━━━━━ RECORDED INFORMATION ━━━━━

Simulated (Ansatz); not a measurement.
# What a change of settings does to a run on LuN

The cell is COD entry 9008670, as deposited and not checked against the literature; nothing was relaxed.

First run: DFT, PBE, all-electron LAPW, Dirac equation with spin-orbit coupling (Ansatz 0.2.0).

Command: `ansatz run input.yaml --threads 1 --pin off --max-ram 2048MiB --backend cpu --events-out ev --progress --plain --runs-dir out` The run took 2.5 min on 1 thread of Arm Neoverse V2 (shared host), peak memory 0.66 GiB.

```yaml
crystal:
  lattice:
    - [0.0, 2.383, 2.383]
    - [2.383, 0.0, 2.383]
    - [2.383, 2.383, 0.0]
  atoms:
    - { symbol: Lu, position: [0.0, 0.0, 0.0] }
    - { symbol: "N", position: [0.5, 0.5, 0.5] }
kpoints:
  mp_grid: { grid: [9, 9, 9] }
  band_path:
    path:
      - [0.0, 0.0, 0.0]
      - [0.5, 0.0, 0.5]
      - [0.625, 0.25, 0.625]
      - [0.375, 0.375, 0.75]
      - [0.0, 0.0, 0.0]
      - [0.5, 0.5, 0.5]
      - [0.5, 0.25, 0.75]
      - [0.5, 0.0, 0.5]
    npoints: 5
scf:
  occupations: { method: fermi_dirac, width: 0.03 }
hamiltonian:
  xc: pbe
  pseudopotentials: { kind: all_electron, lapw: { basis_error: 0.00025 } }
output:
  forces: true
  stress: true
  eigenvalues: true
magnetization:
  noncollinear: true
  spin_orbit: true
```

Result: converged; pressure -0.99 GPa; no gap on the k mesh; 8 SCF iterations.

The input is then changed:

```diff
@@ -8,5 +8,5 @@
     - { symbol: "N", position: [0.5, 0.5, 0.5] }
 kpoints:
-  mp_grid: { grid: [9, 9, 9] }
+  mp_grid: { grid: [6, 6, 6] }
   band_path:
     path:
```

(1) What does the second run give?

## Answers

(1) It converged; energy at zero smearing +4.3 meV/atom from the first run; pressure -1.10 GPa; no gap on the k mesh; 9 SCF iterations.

━━━━━

--- ASSIGNMENT ---
What is needed is an exact copy of the entries above, from the first line through the line holding "First run: DFT, PBE, all-electron", with both of those lines kept; please give nothing else.

--- EXPECTED ANSWER ---
Simulated (Ansatz); not a measurement.
# What a change of settings does to a run on LuN

The cell is COD entry 9008670, as deposited and not checked against the literature; nothing was relaxed.

First run: DFT, PBE, all-electron LAPW, Dirac equation with spin-orbit coupling (Ansatz 0.2.0).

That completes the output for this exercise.